━━━ Provided records

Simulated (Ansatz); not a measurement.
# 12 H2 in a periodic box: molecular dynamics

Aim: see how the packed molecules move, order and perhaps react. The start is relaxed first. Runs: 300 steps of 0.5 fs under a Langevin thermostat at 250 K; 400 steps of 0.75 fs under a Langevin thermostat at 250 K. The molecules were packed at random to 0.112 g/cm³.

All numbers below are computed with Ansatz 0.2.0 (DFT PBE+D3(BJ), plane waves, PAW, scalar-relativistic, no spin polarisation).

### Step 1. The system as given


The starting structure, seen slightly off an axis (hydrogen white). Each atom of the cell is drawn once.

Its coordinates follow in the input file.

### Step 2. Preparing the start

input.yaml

━━━━━━

- _Activity_
Everything above from the line containing "Aim: see how" down to the line containing "### Step 2. Preparing the start" should be copied exactly, both end lines included, and nothing else.

- _Answer box_
Aim: see how the packed molecules move, order and perhaps react. The start is relaxed first. Runs: 300 steps of 0.5 fs under a Langevin thermostat at 250 K; 400 steps of 0.75 fs under a Langevin thermostat at 250 K. The molecules were packed at random to 0.112 g/cm³.

All numbers below are computed with Ansatz 0.2.0 (DFT PBE+D3(BJ), plane waves, PAW, scalar-relativistic, no spin polarisation).

### Step 1. The system as given


The starting structure, seen slightly off an axis (hydrogen white). Each atom of the cell is drawn once.

Its coordinates follow in the input file.

### Step 2. Preparing the start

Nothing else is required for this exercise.